# WORK ORDER
Word for word, give the entries back.

:: DATA FOR ANALYSIS ::

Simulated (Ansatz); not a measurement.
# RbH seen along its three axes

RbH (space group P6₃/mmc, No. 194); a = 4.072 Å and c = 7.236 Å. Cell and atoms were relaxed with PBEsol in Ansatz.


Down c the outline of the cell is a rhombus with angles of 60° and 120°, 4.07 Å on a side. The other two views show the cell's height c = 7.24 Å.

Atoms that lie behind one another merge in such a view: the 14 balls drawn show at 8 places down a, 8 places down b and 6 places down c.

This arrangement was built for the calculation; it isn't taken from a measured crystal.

:::

# RESPONSE BOX
Simulated (Ansatz); not a measurement.
# RbH seen along its three axes

RbH (space group P6₃/mmc, No. 194); a = 4.072 Å and c = 7.236 Å. Cell and atoms were relaxed with PBEsol in Ansatz.


Down c the outline of the cell is a rhombus with angles of 60° and 120°, 4.07 Å on a side. The other two views show the cell's height c = 7.24 Å.

Atoms that lie behind one another merge in such a view: the 14 balls drawn show at 8 places down a, 8 places down b and 6 places down c.

This arrangement was built for the calculation; it isn't taken from a measured crystal.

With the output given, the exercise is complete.